> REQUIRED ACTION
Only an exact repetition of all the entries will be accepted.

-- DATA SHOWN follows --

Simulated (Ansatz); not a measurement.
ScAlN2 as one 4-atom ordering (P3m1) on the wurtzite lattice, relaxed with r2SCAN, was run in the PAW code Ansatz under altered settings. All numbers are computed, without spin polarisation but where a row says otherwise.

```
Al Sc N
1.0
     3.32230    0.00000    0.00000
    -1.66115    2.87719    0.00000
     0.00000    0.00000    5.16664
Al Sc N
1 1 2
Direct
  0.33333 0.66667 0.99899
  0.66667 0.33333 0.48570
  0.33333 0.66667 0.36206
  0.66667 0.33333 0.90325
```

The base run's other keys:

-- DATA SHOWN concluded --

> TASK SOLUTION
Simulated (Ansatz); not a measurement.
ScAlN2 as one 4-atom ordering (P3m1) on the wurtzite lattice, relaxed with r2SCAN, was run in the PAW code Ansatz under altered settings. All numbers are computed, without spin polarisation but where a row says otherwise.

```
Al Sc N
1.0
     3.32230    0.00000    0.00000
    -1.66115    2.87719    0.00000
     0.00000    0.00000    5.16664
Al Sc N
1 1 2
Direct
  0.33333 0.66667 0.99899
  0.66667 0.33333 0.48570
  0.33333 0.66667 0.36206
  0.66667 0.33333 0.90325
```

The base run's other keys:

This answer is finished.